= = = =

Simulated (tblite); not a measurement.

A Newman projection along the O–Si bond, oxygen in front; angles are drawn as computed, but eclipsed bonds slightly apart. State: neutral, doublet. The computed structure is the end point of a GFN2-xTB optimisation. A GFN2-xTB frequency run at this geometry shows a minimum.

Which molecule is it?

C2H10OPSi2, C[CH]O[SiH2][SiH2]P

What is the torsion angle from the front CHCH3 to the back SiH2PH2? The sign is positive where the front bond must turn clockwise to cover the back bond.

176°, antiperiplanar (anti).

= = = =

→ Required action: I'd like an exact copy of the lines above, from the very first one through the line that contains "What is the", with nothing else added.

→ Task response:
Simulated (tblite); not a measurement.

A Newman projection along the O–Si bond, oxygen in front; angles are drawn as computed, but eclipsed bonds slightly apart. State: neutral, doublet. The computed structure is the end point of a GFN2-xTB optimisation. A GFN2-xTB frequency run at this geometry shows a minimum.

Which molecule is it?

C2H10OPSi2, C[CH]O[SiH2][SiH2]P

What is the torsion angle from the front CHCH3 to the back SiH2PH2? The sign is positive where the front bond must turn clockwise to cover the back bond.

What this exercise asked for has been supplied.